Work instruction → Only an exact repetition of all the entries will be accepted.

Listed entries →
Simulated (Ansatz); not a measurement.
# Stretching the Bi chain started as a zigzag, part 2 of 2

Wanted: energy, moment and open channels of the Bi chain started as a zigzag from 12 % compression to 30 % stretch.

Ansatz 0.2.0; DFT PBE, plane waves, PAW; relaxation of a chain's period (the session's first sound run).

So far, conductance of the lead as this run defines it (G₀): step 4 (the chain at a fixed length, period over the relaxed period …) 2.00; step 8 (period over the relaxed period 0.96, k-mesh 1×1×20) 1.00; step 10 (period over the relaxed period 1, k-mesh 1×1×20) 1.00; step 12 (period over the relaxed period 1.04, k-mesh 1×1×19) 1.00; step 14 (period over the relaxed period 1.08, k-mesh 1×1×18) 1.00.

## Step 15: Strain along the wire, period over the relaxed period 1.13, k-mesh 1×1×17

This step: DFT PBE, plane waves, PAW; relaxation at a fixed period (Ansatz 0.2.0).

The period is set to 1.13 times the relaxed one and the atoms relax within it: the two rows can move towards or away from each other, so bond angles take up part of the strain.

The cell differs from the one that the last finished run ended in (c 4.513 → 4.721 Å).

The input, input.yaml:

Task answer →
Simulated (Ansatz); not a measurement.
# Stretching the Bi chain started as a zigzag, part 2 of 2

Wanted: energy, moment and open channels of the Bi chain started as a zigzag from 12 % compression to 30 % stretch.

Ansatz 0.2.0; DFT PBE, plane waves, PAW; relaxation of a chain's period (the session's first sound run).

So far, conductance of the lead as this run defines it (G₀): step 4 (the chain at a fixed length, period over the relaxed period …) 2.00; step 8 (period over the relaxed period 0.96, k-mesh 1×1×20) 1.00; step 10 (period over the relaxed period 1, k-mesh 1×1×20) 1.00; step 12 (period over the relaxed period 1.04, k-mesh 1×1×19) 1.00; step 14 (period over the relaxed period 1.08, k-mesh 1×1×18) 1.00.

## Step 15: Strain along the wire, period over the relaxed period 1.13, k-mesh 1×1×17

This step: DFT PBE, plane waves, PAW; relaxation at a fixed period (Ansatz 0.2.0).

The period is set to 1.13 times the relaxed one and the atoms relax within it: the two rows can move towards or away from each other, so bond angles take up part of the strain.

The cell differs from the one that the last finished run ended in (c 4.513 → 4.721 Å).

The input, input.yaml:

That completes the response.